## Given data
● ● ● ● ●

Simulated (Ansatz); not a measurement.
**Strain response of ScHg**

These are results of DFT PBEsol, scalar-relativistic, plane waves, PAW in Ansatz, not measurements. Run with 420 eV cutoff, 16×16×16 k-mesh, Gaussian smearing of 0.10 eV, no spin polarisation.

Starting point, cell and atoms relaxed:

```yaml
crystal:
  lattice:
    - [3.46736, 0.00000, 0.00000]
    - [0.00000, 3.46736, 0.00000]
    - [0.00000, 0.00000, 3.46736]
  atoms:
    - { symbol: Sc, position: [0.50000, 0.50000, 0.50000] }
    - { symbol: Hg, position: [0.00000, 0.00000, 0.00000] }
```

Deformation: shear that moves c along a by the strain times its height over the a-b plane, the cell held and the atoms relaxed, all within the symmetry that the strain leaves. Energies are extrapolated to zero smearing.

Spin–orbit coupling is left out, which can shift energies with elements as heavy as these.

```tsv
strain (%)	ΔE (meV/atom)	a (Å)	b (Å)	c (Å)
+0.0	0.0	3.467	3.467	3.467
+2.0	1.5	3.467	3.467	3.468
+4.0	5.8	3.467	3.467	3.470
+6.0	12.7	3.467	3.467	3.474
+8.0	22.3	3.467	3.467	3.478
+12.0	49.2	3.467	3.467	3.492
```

● ● ● ● ●

## Requirement
What is needed is a word-for-word copy of all the records above.

## Answer section
Simulated (Ansatz); not a measurement.
**Strain response of ScHg**

These are results of DFT PBEsol, scalar-relativistic, plane waves, PAW in Ansatz, not measurements. Run with 420 eV cutoff, 16×16×16 k-mesh, Gaussian smearing of 0.10 eV, no spin polarisation.

Starting point, cell and atoms relaxed:

```yaml
crystal:
  lattice:
    - [3.46736, 0.00000, 0.00000]
    - [0.00000, 3.46736, 0.00000]
    - [0.00000, 0.00000, 3.46736]
  atoms:
    - { symbol: Sc, position: [0.50000, 0.50000, 0.50000] }
    - { symbol: Hg, position: [0.00000, 0.00000, 0.00000] }
```

Deformation: shear that moves c along a by the strain times its height over the a-b plane, the cell held and the atoms relaxed, all within the symmetry that the strain leaves. Energies are extrapolated to zero smearing.

Spin–orbit coupling is left out, which can shift energies with elements as heavy as these.

```tsv
strain (%)	ΔE (meV/atom)	a (Å)	b (Å)	c (Å)
+0.0	0.0	3.467	3.467	3.467
+2.0	1.5	3.467	3.467	3.468
+4.0	5.8	3.467	3.467	3.470
+6.0	12.7	3.467	3.467	3.474
+8.0	22.3	3.467	3.467	3.478
+12.0	49.2	3.467	3.467	3.492
```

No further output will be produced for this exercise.